Work request: The stretch from the line with "6 | 14.37 |" through the line with "3.544 | 15.2 | 0.00 |" in the records below: write it out exactly, and nothing else.

Dataset records:
[Start of Attachment]
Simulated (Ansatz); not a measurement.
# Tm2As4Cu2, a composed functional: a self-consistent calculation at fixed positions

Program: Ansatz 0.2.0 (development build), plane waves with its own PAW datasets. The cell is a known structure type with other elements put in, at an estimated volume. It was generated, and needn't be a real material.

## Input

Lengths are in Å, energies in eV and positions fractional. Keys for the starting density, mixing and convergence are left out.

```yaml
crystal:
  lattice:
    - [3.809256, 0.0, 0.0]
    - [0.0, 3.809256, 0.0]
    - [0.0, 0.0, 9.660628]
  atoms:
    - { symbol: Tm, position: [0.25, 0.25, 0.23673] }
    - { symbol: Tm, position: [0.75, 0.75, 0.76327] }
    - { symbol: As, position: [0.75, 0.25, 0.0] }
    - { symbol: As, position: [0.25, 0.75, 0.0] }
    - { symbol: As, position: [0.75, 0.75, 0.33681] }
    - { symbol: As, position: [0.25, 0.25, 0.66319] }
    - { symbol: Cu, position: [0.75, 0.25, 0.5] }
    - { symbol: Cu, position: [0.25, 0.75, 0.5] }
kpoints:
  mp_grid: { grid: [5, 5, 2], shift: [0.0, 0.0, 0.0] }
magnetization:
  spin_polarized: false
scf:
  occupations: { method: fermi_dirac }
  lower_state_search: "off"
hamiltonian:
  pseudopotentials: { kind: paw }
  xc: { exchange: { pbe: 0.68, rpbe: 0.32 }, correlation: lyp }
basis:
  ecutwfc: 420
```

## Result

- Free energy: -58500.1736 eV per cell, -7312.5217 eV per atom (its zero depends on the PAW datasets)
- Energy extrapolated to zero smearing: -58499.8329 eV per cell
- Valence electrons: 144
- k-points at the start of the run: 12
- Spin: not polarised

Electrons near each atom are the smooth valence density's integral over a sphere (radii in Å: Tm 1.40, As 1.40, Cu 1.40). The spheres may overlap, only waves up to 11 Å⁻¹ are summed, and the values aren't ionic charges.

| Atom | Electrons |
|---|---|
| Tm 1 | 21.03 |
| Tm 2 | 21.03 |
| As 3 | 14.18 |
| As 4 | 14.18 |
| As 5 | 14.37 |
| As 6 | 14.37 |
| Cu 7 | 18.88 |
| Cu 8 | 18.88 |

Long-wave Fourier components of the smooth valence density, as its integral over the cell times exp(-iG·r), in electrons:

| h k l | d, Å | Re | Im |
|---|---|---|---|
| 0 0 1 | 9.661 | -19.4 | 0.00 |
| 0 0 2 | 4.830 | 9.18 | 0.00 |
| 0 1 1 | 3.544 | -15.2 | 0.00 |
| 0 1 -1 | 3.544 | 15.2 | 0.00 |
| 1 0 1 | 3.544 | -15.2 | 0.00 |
[End of Attachment]

Written response:
| As 6 | 14.37 |
| Cu 7 | 18.88 |
| Cu 8 | 18.88 |

Long-wave Fourier components of the smooth valence density, as its integral over the cell times exp(-iG·r), in electrons:

| h k l | d, Å | Re | Im |
|---|---|---|---|
| 0 0 1 | 9.661 | -19.4 | 0.00 |
| 0 0 2 | 4.830 | 9.18 | 0.00 |
| 0 1 1 | 3.544 | -15.2 | 0.00 |
| 0 1 -1 | 3.544 | 15.2 | 0.00 |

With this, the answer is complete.